(Action item): Type out all the data below, word for word.

(Record excerpts):
========================

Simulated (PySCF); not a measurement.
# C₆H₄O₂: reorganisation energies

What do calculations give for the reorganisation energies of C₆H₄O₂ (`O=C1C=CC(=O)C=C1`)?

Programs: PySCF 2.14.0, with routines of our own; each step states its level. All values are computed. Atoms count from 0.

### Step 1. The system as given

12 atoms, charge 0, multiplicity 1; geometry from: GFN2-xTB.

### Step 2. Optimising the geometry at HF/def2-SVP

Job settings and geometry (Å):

========================

(Exercise output):
Simulated (PySCF); not a measurement.
# C₆H₄O₂: reorganisation energies

What do calculations give for the reorganisation energies of C₆H₄O₂ (`O=C1C=CC(=O)C=C1`)?

Programs: PySCF 2.14.0, with routines of our own; each step states its level. All values are computed. Atoms count from 0.

### Step 1. The system as given

12 atoms, charge 0, multiplicity 1; geometry from: GFN2-xTB.

### Step 2. Optimising the geometry at HF/def2-SVP

Job settings and geometry (Å):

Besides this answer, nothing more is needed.